[Start of section]

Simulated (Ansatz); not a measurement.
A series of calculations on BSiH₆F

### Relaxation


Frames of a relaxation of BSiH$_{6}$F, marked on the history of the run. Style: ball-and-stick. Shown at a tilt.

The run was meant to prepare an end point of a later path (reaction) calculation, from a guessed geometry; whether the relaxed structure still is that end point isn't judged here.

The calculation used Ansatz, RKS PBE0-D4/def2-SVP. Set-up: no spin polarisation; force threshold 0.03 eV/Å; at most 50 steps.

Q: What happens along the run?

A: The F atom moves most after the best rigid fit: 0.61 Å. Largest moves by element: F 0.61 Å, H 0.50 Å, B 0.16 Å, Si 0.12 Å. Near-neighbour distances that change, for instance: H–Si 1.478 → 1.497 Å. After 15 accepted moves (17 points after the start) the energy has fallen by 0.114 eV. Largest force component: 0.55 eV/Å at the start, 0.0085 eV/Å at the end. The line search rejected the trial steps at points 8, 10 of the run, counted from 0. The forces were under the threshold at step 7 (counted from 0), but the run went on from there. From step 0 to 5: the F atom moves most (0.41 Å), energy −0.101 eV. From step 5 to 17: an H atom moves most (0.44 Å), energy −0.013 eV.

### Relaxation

[End of section]

- ACTION ITEM
Could you return all of the entries exactly as they stand?

- WRITTEN SOLUTION
Simulated (Ansatz); not a measurement.
A series of calculations on BSiH₆F

### Relaxation


Frames of a relaxation of BSiH$_{6}$F, marked on the history of the run. Style: ball-and-stick. Shown at a tilt.

The run was meant to prepare an end point of a later path (reaction) calculation, from a guessed geometry; whether the relaxed structure still is that end point isn't judged here.

The calculation used Ansatz, RKS PBE0-D4/def2-SVP. Set-up: no spin polarisation; force threshold 0.03 eV/Å; at most 50 steps.

Q: What happens along the run?

A: The F atom moves most after the best rigid fit: 0.61 Å. Largest moves by element: F 0.61 Å, H 0.50 Å, B 0.16 Å, Si 0.12 Å. Near-neighbour distances that change, for instance: H–Si 1.478 → 1.497 Å. After 15 accepted moves (17 points after the start) the energy has fallen by 0.114 eV. Largest force component: 0.55 eV/Å at the start, 0.0085 eV/Å at the end. The line search rejected the trial steps at points 8, 10 of the run, counted from 0. The forces were under the threshold at step 7 (counted from 0), but the run went on from there. From step 0 to 5: the F atom moves most (0.41 Å), energy −0.101 eV. From step 5 to 17: an H atom moves most (0.44 Å), energy −0.013 eV.

### Relaxation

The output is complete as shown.